_ _ _ _ _ _ _
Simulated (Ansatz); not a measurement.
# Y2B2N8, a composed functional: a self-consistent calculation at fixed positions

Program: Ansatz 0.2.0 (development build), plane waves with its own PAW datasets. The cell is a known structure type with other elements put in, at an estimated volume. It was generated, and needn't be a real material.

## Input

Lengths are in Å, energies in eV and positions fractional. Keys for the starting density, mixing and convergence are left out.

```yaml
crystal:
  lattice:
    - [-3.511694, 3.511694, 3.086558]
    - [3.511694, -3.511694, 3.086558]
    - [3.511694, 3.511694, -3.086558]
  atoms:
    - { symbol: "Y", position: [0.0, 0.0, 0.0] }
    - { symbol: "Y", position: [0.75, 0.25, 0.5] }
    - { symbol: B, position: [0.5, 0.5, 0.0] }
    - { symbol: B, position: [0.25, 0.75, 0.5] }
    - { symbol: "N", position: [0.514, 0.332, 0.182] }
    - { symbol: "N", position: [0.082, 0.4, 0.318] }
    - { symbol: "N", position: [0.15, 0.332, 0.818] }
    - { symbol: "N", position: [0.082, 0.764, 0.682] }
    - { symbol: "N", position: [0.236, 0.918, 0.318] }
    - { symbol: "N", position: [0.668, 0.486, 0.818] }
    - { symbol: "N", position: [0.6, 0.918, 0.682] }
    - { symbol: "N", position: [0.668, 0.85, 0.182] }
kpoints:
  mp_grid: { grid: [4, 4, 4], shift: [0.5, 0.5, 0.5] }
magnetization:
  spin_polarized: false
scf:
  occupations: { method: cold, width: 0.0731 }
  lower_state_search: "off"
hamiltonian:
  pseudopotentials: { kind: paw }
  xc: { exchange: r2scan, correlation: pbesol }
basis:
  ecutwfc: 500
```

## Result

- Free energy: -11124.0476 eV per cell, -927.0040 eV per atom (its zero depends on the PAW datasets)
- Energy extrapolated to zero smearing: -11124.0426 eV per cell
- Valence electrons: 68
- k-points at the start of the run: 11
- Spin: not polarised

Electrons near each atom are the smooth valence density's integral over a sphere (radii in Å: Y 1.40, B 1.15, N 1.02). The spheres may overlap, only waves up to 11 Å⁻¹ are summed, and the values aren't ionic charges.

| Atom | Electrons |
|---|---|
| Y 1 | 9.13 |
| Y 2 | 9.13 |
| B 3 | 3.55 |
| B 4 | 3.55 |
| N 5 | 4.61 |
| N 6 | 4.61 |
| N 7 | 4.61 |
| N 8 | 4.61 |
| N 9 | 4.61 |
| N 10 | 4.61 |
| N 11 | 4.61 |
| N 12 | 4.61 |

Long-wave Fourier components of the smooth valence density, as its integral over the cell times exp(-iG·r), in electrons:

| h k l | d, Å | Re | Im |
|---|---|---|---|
_ _ _ _ _ _ _

# Required action
Retype exactly the span of lines from the one with "- Free energy: -11124.0476" through the one with "Å | Re | Im |"; include both ends and omit the rest of the material.

# Exercise result
- Free energy: -11124.0476 eV per cell, -927.0040 eV per atom (its zero depends on the PAW datasets)
- Energy extrapolated to zero smearing: -11124.0426 eV per cell
- Valence electrons: 68
- k-points at the start of the run: 11
- Spin: not polarised

Electrons near each atom are the smooth valence density's integral over a sphere (radii in Å: Y 1.40, B 1.15, N 1.02). The spheres may overlap, only waves up to 11 Å⁻¹ are summed, and the values aren't ionic charges.

| Atom | Electrons |
|---|---|
| Y 1 | 9.13 |
| Y 2 | 9.13 |
| B 3 | 3.55 |
| B 4 | 3.55 |
| N 5 | 4.61 |
| N 6 | 4.61 |
| N 7 | 4.61 |
| N 8 | 4.61 |
| N 9 | 4.61 |
| N 10 | 4.61 |
| N 11 | 4.61 |
| N 12 | 4.61 |

Long-wave Fourier components of the smooth valence density, as its integral over the cell times exp(-iG·r), in electrons:

| h k l | d, Å | Re | Im |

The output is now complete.